WORK REQUEST: Lines from the beginning of the data below through the one containing "Caveats: the PAW" are to be printed exactly as they appear.

= Beginning of Section =

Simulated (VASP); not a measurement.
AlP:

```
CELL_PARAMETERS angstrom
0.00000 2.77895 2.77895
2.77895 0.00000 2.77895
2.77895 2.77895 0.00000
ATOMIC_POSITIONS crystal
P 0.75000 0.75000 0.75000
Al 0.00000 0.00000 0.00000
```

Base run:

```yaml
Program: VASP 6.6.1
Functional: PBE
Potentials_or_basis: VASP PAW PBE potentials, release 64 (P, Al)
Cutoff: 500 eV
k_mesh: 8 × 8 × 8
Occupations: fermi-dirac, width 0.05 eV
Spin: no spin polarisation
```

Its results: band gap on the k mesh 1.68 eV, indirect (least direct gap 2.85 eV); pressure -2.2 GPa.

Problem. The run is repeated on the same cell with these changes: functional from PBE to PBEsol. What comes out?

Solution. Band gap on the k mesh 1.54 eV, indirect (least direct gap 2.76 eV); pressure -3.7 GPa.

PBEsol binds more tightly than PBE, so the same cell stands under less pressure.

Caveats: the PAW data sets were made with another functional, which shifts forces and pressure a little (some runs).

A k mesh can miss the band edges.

= End of Section =

EXERCISE RESPONSE:
Simulated (VASP); not a measurement.
AlP:

```
CELL_PARAMETERS angstrom
0.00000 2.77895 2.77895
2.77895 0.00000 2.77895
2.77895 2.77895 0.00000
ATOMIC_POSITIONS crystal
P 0.75000 0.75000 0.75000
Al 0.00000 0.00000 0.00000
```

Base run:

```yaml
Program: VASP 6.6.1
Functional: PBE
Potentials_or_basis: VASP PAW PBE potentials, release 64 (P, Al)
Cutoff: 500 eV
k_mesh: 8 × 8 × 8
Occupations: fermi-dirac, width 0.05 eV
Spin: no spin polarisation
```

Its results: band gap on the k mesh 1.68 eV, indirect (least direct gap 2.85 eV); pressure -2.2 GPa.

Problem. The run is repeated on the same cell with these changes: functional from PBE to PBEsol. What comes out?

Solution. Band gap on the k mesh 1.54 eV, indirect (least direct gap 2.76 eV); pressure -3.7 GPa.

PBEsol binds more tightly than PBE, so the same cell stands under less pressure.

Caveats: the PAW data sets were made with another functional, which shifts forces and pressure a little (some runs).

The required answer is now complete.